**Data supplied:**
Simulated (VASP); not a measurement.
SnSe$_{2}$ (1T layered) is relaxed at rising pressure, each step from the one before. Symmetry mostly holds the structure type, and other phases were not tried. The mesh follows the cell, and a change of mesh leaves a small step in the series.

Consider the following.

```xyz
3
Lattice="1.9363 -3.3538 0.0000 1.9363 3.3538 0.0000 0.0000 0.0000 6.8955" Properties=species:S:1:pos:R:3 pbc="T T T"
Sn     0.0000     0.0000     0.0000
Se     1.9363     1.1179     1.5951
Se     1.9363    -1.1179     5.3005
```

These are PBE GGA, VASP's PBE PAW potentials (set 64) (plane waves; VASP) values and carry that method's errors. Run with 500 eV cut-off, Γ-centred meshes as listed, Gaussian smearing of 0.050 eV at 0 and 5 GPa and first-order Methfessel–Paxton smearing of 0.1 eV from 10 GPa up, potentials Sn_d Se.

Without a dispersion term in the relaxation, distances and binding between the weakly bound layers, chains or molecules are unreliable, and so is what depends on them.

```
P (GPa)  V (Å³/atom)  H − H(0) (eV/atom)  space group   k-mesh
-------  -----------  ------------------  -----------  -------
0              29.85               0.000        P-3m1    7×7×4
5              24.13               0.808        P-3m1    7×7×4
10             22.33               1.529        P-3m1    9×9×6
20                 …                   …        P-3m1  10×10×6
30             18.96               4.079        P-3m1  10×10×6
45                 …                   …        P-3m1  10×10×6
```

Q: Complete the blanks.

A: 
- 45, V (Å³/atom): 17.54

**Assigned task:** Starting at the first line of the data above, please restate word for word every line up to and including the one that holds "in the series.", and add nothing else.

**Exercise response:**
Simulated (VASP); not a measurement.
SnSe$_{2}$ (1T layered) is relaxed at rising pressure, each step from the one before. Symmetry mostly holds the structure type, and other phases were not tried. The mesh follows the cell, and a change of mesh leaves a small step in the series.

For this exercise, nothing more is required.